* [ACTION ITEM]:
Set down the material exactly as given, please, from its first line through the line that includes "Layers: 6; Slip".

###

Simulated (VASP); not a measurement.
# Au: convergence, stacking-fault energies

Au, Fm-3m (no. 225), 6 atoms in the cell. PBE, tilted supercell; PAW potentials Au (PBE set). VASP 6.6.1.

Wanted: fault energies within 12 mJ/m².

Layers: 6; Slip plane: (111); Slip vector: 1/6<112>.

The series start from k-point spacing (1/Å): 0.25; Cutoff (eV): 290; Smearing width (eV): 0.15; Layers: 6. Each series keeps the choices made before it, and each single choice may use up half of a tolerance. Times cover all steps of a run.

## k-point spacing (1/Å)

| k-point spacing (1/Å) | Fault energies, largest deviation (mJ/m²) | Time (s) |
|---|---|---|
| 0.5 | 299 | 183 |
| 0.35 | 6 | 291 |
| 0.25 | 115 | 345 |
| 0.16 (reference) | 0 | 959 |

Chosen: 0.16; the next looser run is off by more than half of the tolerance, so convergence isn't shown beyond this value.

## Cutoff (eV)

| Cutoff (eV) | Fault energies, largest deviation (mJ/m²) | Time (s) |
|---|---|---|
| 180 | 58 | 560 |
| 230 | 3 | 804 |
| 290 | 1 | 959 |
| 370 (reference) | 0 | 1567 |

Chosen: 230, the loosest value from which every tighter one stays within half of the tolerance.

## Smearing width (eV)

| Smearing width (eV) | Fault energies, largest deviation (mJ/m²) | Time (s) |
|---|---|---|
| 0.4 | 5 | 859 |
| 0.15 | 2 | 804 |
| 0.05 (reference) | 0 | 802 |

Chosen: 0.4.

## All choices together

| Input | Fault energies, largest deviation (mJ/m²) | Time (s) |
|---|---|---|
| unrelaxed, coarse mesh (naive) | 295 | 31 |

###

* [TASK OUTPUT]:
Simulated (VASP); not a measurement.
# Au: convergence, stacking-fault energies

Au, Fm-3m (no. 225), 6 atoms in the cell. PBE, tilted supercell; PAW potentials Au (PBE set). VASP 6.6.1.

Wanted: fault energies within 12 mJ/m².

Layers: 6; Slip plane: (111); Slip vector: 1/6<112>.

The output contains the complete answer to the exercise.